**INFORMATION SHOWN**:
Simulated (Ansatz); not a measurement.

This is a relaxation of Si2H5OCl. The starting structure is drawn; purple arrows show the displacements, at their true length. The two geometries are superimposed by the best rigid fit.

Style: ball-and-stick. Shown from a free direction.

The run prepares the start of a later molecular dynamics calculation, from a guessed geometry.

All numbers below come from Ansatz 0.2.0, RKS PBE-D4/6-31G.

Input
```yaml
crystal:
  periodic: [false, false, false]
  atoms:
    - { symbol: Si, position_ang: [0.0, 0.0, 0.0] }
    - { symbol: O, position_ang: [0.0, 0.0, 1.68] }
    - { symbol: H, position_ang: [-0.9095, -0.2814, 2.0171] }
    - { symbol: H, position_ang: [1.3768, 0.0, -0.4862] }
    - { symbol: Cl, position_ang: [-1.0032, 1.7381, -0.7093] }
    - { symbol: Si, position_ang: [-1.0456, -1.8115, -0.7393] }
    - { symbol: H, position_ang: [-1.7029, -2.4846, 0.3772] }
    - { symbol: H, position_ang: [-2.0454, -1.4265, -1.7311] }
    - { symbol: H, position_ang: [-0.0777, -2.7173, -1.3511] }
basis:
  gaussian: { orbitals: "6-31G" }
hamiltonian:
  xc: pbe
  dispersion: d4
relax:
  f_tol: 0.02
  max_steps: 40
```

**EXERCISE**: All records shown above need to be written out again verbatim.

**SOLUTION**:
Simulated (Ansatz); not a measurement.

This is a relaxation of Si2H5OCl. The starting structure is drawn; purple arrows show the displacements, at their true length. The two geometries are superimposed by the best rigid fit.

Style: ball-and-stick. Shown from a free direction.

The run prepares the start of a later molecular dynamics calculation, from a guessed geometry.

All numbers below come from Ansatz 0.2.0, RKS PBE-D4/6-31G.

Input
```yaml
crystal:
  periodic: [false, false, false]
  atoms:
    - { symbol: Si, position_ang: [0.0, 0.0, 0.0] }
    - { symbol: O, position_ang: [0.0, 0.0, 1.68] }
    - { symbol: H, position_ang: [-0.9095, -0.2814, 2.0171] }
    - { symbol: H, position_ang: [1.3768, 0.0, -0.4862] }
    - { symbol: Cl, position_ang: [-1.0032, 1.7381, -0.7093] }
    - { symbol: Si, position_ang: [-1.0456, -1.8115, -0.7393] }
    - { symbol: H, position_ang: [-1.7029, -2.4846, 0.3772] }
    - { symbol: H, position_ang: [-2.0454, -1.4265, -1.7311] }
    - { symbol: H, position_ang: [-0.0777, -2.7173, -1.3511] }
basis:
  gaussian: { orbitals: "6-31G" }
hamiltonian:
  xc: pbe
  dispersion: d4
relax:
  f_tol: 0.02
  max_steps: 40
```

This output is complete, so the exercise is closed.